**ACTION ITEM**
Return the lines below exactly as they appear, please, starting with the first and ending with the one that contains "BN[C@H](C)C(F)=C(F)F | singlet |".

**LISTED ENTRIES**
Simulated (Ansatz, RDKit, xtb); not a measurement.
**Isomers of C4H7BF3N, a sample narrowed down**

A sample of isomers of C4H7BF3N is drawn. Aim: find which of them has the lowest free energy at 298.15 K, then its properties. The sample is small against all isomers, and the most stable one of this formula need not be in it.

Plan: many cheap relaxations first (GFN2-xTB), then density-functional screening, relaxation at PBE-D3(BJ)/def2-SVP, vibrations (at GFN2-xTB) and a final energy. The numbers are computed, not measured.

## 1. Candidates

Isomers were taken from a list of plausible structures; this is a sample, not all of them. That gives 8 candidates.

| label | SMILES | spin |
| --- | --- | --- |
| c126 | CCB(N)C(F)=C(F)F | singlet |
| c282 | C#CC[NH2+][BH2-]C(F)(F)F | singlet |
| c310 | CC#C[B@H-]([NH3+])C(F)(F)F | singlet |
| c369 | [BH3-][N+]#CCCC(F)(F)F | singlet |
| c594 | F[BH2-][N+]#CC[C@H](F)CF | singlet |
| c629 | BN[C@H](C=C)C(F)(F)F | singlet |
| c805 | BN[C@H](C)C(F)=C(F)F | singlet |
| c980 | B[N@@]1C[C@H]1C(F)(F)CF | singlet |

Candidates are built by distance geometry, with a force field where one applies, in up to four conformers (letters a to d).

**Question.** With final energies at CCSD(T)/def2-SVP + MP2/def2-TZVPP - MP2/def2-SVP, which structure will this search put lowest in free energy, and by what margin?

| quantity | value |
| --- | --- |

**EXERCISE ANSWER**
Simulated (Ansatz, RDKit, xtb); not a measurement.
**Isomers of C4H7BF3N, a sample narrowed down**

A sample of isomers of C4H7BF3N is drawn. Aim: find which of them has the lowest free energy at 298.15 K, then its properties. The sample is small against all isomers, and the most stable one of this formula need not be in it.

Plan: many cheap relaxations first (GFN2-xTB), then density-functional screening, relaxation at PBE-D3(BJ)/def2-SVP, vibrations (at GFN2-xTB) and a final energy. The numbers are computed, not measured.

## 1. Candidates

Isomers were taken from a list of plausible structures; this is a sample, not all of them. That gives 8 candidates.

| label | SMILES | spin |
| --- | --- | --- |
| c126 | CCB(N)C(F)=C(F)F | singlet |
| c282 | C#CC[NH2+][BH2-]C(F)(F)F | singlet |
| c310 | CC#C[B@H-]([NH3+])C(F)(F)F | singlet |
| c369 | [BH3-][N+]#CCCC(F)(F)F | singlet |
| c594 | F[BH2-][N+]#CC[C@H](F)CF | singlet |
| c629 | BN[C@H](C=C)C(F)(F)F | singlet |
| c805 | BN[C@H](C)C(F)=C(F)F | singlet |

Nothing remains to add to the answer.